INFORMATION GIVEN
——

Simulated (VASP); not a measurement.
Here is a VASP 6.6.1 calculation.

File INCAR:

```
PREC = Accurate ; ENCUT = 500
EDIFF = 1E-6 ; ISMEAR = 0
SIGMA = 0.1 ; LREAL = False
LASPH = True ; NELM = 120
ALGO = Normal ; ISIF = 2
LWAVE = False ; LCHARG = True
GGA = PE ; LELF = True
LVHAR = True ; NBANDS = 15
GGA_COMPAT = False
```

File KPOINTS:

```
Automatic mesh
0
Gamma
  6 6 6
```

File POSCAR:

——

WORK ORDER
The whole listing needs repeating. Match each line exactly.

TASK RESPONSE
Simulated (VASP); not a measurement.
Here is a VASP 6.6.1 calculation.

File INCAR:

```
PREC = Accurate ; ENCUT = 500
EDIFF = 1E-6 ; ISMEAR = 0
SIGMA = 0.1 ; LREAL = False
LASPH = True ; NELM = 120
ALGO = Normal ; ISIF = 2
LWAVE = False ; LCHARG = True
GGA = PE ; LELF = True
LVHAR = True ; NBANDS = 15
GGA_COMPAT = False
```

File KPOINTS:

```
Automatic mesh
0
Gamma
  6 6 6
```

File POSCAR:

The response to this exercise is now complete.